[LISTED RECORDS]
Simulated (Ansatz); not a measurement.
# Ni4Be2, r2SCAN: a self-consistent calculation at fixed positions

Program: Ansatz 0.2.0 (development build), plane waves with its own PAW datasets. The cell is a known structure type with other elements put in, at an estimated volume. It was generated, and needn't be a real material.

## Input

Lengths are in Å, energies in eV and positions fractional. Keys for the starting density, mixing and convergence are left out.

[REQUIREMENT] Reproduce the records above in their entirety, unchanged.

[TASK OUTPUT]
Simulated (Ansatz); not a measurement.
# Ni4Be2, r2SCAN: a self-consistent calculation at fixed positions

Program: Ansatz 0.2.0 (development build), plane waves with its own PAW datasets. The cell is a known structure type with other elements put in, at an estimated volume. It was generated, and needn't be a real material.

## Input

Lengths are in Å, energies in eV and positions fractional. Keys for the starting density, mixing and convergence are left out.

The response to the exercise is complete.